Repeat the lines of the data exactly, from the first one through the one that contains "change on relaxing?".

☆ ☆ ☆ ☆

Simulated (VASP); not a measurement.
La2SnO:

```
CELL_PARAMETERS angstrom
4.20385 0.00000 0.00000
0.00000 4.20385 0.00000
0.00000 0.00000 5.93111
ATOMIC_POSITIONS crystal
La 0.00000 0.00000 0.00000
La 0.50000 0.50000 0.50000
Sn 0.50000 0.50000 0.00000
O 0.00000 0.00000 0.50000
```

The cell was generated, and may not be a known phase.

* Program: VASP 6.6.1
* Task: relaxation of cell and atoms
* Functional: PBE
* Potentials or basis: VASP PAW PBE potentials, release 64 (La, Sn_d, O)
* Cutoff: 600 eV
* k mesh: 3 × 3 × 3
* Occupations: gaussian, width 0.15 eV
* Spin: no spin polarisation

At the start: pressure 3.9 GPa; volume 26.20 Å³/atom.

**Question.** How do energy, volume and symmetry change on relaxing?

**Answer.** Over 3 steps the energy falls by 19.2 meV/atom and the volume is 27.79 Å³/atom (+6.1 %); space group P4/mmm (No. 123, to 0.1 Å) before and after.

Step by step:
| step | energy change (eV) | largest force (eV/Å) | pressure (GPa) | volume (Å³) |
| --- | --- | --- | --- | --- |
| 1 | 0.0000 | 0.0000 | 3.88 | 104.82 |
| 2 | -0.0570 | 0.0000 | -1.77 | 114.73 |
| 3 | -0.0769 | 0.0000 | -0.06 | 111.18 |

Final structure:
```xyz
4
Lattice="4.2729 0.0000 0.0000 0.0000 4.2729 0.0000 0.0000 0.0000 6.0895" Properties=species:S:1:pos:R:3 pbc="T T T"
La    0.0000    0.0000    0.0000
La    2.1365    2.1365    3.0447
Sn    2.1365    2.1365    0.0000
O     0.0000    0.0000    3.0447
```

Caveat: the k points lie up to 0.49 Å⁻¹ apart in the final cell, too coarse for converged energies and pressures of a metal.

☆ ☆ ☆ ☆

- Answer box
Simulated (VASP); not a measurement.
La2SnO:

```
CELL_PARAMETERS angstrom
4.20385 0.00000 0.00000
0.00000 4.20385 0.00000
0.00000 0.00000 5.93111
ATOMIC_POSITIONS crystal
La 0.00000 0.00000 0.00000
La 0.50000 0.50000 0.50000
Sn 0.50000 0.50000 0.00000
O 0.00000 0.00000 0.50000
```

The cell was generated, and may not be a known phase.

* Program: VASP 6.6.1
* Task: relaxation of cell and atoms
* Functional: PBE
* Potentials or basis: VASP PAW PBE potentials, release 64 (La, Sn_d, O)
* Cutoff: 600 eV
* k mesh: 3 × 3 × 3
* Occupations: gaussian, width 0.15 eV
* Spin: no spin polarisation

At the start: pressure 3.9 GPa; volume 26.20 Å³/atom.

**Question.** How do energy, volume and symmetry change on relaxing?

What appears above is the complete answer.